--- GIVEN DATA ---
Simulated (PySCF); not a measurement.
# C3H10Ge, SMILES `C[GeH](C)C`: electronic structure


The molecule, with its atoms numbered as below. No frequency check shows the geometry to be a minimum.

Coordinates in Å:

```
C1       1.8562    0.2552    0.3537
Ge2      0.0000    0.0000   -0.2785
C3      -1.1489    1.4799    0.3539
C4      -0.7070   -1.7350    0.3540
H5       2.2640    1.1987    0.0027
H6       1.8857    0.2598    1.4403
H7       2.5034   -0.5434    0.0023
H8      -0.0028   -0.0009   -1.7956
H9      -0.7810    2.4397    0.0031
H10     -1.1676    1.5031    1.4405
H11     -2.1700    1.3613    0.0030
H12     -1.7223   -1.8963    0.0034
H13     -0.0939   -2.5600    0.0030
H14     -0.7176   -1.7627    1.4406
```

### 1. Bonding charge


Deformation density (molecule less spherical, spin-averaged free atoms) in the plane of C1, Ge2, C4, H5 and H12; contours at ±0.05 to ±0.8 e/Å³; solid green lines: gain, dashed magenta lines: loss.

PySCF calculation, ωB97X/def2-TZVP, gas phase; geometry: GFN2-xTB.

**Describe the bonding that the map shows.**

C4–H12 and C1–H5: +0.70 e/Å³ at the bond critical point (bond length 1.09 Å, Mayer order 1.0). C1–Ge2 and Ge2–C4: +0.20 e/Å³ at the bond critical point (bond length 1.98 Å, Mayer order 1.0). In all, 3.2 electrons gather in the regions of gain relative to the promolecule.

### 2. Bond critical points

--- BRIEF ---
Transcribe every line of the data, exactly as it stands.

--- SOLUTION ---
Simulated (PySCF); not a measurement.
# C3H10Ge, SMILES `C[GeH](C)C`: electronic structure


The molecule, with its atoms numbered as below. No frequency check shows the geometry to be a minimum.

Coordinates in Å:

```
C1       1.8562    0.2552    0.3537
Ge2      0.0000    0.0000   -0.2785
C3      -1.1489    1.4799    0.3539
C4      -0.7070   -1.7350    0.3540
H5       2.2640    1.1987    0.0027
H6       1.8857    0.2598    1.4403
H7       2.5034   -0.5434    0.0023
H8      -0.0028   -0.0009   -1.7956
H9      -0.7810    2.4397    0.0031
H10     -1.1676    1.5031    1.4405
H11     -2.1700    1.3613    0.0030
H12     -1.7223   -1.8963    0.0034
H13     -0.0939   -2.5600    0.0030
H14     -0.7176   -1.7627    1.4406
```

### 1. Bonding charge


Deformation density (molecule less spherical, spin-averaged free atoms) in the plane of C1, Ge2, C4, H5 and H12; contours at ±0.05 to ±0.8 e/Å³; solid green lines: gain, dashed magenta lines: loss.

PySCF calculation, ωB97X/def2-TZVP, gas phase; geometry: GFN2-xTB.

**Describe the bonding that the map shows.**

C4–H12 and C1–H5: +0.70 e/Å³ at the bond critical point (bond length 1.09 Å, Mayer order 1.0). C1–Ge2 and Ge2–C4: +0.20 e/Å³ at the bond critical point (bond length 1.98 Å, Mayer order 1.0). In all, 3.2 electrons gather in the regions of gain relative to the promolecule.

### 2. Bond critical points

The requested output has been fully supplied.